**Action item:**
Restate exactly the lines from the top of the listing below to the line containing "Wanted: T(E) and"; the remaining lines are not wanted.

**Information provided:**
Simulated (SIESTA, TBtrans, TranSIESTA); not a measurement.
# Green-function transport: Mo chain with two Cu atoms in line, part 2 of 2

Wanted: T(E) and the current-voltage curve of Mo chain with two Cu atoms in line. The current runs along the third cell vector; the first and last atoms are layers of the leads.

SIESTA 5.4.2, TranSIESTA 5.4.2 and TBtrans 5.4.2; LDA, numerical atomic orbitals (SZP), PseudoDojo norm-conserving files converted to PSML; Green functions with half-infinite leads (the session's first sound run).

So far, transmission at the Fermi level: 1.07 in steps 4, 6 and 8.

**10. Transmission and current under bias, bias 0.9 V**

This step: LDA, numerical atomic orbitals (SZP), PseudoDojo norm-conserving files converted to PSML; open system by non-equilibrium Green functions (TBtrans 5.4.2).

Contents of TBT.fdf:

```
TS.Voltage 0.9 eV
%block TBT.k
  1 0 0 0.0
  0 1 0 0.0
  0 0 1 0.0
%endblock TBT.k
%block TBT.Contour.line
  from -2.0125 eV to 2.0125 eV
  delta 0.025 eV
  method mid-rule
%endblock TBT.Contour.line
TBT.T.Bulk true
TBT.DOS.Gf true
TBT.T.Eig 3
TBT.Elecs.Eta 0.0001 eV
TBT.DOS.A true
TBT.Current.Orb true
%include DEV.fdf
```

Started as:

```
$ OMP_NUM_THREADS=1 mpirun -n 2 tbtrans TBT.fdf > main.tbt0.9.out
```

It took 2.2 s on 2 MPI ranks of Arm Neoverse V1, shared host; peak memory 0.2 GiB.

**Written response:**
Simulated (SIESTA, TBtrans, TranSIESTA); not a measurement.
# Green-function transport: Mo chain with two Cu atoms in line, part 2 of 2

Wanted: T(E) and the current-voltage curve of Mo chain with two Cu atoms in line. The current runs along the third cell vector; the first and last atoms are layers of the leads.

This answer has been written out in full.